**Work task**
Please retype the records below exactly, from the first line down to and including the line with "### Which geometry has the lower energy?".

**Input data**
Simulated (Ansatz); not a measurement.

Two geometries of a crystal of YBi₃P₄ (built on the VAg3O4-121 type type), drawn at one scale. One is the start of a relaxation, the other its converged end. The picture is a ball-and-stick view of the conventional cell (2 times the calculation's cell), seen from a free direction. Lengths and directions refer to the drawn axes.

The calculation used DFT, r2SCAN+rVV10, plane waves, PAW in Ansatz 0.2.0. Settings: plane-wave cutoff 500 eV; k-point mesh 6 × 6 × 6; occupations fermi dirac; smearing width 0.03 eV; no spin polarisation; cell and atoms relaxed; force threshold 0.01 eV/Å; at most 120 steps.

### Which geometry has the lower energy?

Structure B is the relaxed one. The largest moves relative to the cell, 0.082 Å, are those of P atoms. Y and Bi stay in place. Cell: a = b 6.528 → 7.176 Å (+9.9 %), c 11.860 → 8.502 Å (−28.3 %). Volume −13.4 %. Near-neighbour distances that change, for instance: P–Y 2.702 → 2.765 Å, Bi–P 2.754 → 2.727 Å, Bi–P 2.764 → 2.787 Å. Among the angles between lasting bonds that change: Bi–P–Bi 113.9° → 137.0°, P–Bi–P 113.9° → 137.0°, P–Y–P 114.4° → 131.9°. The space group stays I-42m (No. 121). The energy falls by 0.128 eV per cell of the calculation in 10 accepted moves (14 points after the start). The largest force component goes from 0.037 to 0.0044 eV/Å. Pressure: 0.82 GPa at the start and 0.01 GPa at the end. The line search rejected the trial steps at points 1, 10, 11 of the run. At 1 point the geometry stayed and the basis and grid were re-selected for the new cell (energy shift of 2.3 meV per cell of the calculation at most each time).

**Task output**
Simulated (Ansatz); not a measurement.

Two geometries of a crystal of YBi₃P₄ (built on the VAg3O4-121 type type), drawn at one scale. One is the start of a relaxation, the other its converged end. The picture is a ball-and-stick view of the conventional cell (2 times the calculation's cell), seen from a free direction. Lengths and directions refer to the drawn axes.

The calculation used DFT, r2SCAN+rVV10, plane waves, PAW in Ansatz 0.2.0. Settings: plane-wave cutoff 500 eV; k-point mesh 6 × 6 × 6; occupations fermi dirac; smearing width 0.03 eV; no spin polarisation; cell and atoms relaxed; force threshold 0.01 eV/Å; at most 120 steps.

### Which geometry has the lower energy?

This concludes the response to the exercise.